• • • • • • •

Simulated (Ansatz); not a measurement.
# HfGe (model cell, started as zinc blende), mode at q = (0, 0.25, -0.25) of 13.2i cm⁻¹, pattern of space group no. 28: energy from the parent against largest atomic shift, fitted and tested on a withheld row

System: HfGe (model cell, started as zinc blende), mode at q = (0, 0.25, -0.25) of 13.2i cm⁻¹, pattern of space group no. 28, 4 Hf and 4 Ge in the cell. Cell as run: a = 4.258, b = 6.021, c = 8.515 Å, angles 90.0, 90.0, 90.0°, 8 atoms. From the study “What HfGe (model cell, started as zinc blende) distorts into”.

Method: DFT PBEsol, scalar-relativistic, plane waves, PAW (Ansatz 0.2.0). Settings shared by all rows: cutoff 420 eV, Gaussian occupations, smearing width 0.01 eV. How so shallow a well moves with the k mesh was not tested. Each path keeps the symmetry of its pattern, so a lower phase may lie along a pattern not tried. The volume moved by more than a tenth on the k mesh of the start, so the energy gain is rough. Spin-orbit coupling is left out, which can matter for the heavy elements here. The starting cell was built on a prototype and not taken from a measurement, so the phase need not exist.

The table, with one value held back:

• • • • • • •

**WORK ITEM**
Copy the records above. Keep every word as it is.

**TASK SOLUTION**
Simulated (Ansatz); not a measurement.
# HfGe (model cell, started as zinc blende), mode at q = (0, 0.25, -0.25) of 13.2i cm⁻¹, pattern of space group no. 28: energy from the parent against largest atomic shift, fitted and tested on a withheld row

System: HfGe (model cell, started as zinc blende), mode at q = (0, 0.25, -0.25) of 13.2i cm⁻¹, pattern of space group no. 28, 4 Hf and 4 Ge in the cell. Cell as run: a = 4.258, b = 6.021, c = 8.515 Å, angles 90.0, 90.0, 90.0°, 8 atoms. From the study “What HfGe (model cell, started as zinc blende) distorts into”.

Method: DFT PBEsol, scalar-relativistic, plane waves, PAW (Ansatz 0.2.0). Settings shared by all rows: cutoff 420 eV, Gaussian occupations, smearing width 0.01 eV. How so shallow a well moves with the k mesh was not tested. Each path keeps the symmetry of its pattern, so a lower phase may lie along a pattern not tried. The volume moved by more than a tenth on the k mesh of the start, so the energy gain is rough. Spin-orbit coupling is left out, which can matter for the heavy elements here. The starting cell was built on a prototype and not taken from a measurement, so the phase need not exist.

The table, with one value held back:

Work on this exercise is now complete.